Task item >> Word for word, set down the listing that appears after this line.

Raw data >>
▽
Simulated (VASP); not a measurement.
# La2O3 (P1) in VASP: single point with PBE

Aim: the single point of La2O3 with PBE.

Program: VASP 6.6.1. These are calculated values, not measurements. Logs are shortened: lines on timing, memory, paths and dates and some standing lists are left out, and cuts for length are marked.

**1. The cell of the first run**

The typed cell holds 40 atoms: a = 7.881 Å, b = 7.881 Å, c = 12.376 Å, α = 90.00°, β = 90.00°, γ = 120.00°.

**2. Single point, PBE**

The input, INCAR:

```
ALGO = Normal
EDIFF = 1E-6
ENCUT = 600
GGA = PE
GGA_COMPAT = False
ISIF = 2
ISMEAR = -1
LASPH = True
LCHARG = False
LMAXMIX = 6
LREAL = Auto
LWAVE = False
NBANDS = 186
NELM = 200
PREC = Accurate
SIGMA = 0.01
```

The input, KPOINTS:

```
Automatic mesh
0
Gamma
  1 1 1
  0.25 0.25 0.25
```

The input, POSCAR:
△

Answer box >>
Simulated (VASP); not a measurement.
# La2O3 (P1) in VASP: single point with PBE

Aim: the single point of La2O3 with PBE.

Program: VASP 6.6.1. These are calculated values, not measurements. Logs are shortened: lines on timing, memory, paths and dates and some standing lists are left out, and cuts for length are marked.

**1. The cell of the first run**

The typed cell holds 40 atoms: a = 7.881 Å, b = 7.881 Å, c = 12.376 Å, α = 90.00°, β = 90.00°, γ = 120.00°.

**2. Single point, PBE**

The input, INCAR:

```
ALGO = Normal
EDIFF = 1E-6
ENCUT = 600
GGA = PE
GGA_COMPAT = False
ISIF = 2
ISMEAR = -1
LASPH = True
LCHARG = False
LMAXMIX = 6
LREAL = Auto
LWAVE = False
NBANDS = 186
NELM = 200
PREC = Accurate
SIGMA = 0.01
```

The input, KPOINTS:

```
Automatic mesh
0
Gamma
  1 1 1
  0.25 0.25 0.25
```

The input, POSCAR:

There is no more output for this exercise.